## Entries supplied
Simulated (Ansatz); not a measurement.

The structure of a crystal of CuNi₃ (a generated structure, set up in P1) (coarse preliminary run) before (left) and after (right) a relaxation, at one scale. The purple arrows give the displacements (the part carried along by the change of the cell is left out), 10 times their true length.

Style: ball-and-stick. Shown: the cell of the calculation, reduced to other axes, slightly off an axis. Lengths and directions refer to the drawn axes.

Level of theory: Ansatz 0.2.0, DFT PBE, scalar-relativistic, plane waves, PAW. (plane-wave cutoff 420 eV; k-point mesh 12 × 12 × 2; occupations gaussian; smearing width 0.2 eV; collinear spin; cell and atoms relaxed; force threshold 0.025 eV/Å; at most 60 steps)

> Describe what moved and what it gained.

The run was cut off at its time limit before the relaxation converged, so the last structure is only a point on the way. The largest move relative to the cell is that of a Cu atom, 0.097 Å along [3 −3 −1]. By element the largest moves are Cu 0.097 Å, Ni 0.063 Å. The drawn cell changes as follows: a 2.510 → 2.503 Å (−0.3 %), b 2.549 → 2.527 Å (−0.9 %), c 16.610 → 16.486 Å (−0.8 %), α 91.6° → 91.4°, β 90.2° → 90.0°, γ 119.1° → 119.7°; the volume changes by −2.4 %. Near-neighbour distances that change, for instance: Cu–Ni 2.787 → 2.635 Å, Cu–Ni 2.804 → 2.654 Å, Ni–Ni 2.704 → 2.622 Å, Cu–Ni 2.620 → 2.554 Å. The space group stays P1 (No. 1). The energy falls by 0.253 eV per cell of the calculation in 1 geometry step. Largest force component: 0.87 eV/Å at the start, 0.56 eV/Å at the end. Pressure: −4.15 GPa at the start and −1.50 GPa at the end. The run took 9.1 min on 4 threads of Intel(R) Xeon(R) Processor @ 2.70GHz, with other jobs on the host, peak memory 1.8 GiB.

## Task item
Set down precisely the lines above between the line holding "Level of theory: Ansatz" and the line holding "what it gained.", inclusive, and nothing beyond them.

## Exercise output
Level of theory: Ansatz 0.2.0, DFT PBE, scalar-relativistic, plane waves, PAW. (plane-wave cutoff 420 eV; k-point mesh 12 × 12 × 2; occupations gaussian; smearing width 0.2 eV; collinear spin; cell and atoms relaxed; force threshold 0.025 eV/Å; at most 60 steps)

> Describe what moved and what it gained.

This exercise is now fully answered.